Records provided START

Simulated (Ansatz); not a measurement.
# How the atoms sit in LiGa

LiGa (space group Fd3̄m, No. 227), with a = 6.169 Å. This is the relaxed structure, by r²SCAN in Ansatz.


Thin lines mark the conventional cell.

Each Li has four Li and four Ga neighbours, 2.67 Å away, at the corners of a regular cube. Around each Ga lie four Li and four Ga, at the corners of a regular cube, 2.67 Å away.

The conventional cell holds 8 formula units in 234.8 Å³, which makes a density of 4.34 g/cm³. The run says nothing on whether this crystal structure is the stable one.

Records provided END

- **Work item**:
Begin at the first line of the entries above and copy every line exactly, ending with the line that contains "Each Li has".

- **Written reply**:
Simulated (Ansatz); not a measurement.
# How the atoms sit in LiGa

LiGa (space group Fd3̄m, No. 227), with a = 6.169 Å. This is the relaxed structure, by r²SCAN in Ansatz.


Thin lines mark the conventional cell.

Each Li has four Li and four Ga neighbours, 2.67 Å away, at the corners of a regular cube. Around each Ga lie four Li and four Ga, at the corners of a regular cube, 2.67 Å away.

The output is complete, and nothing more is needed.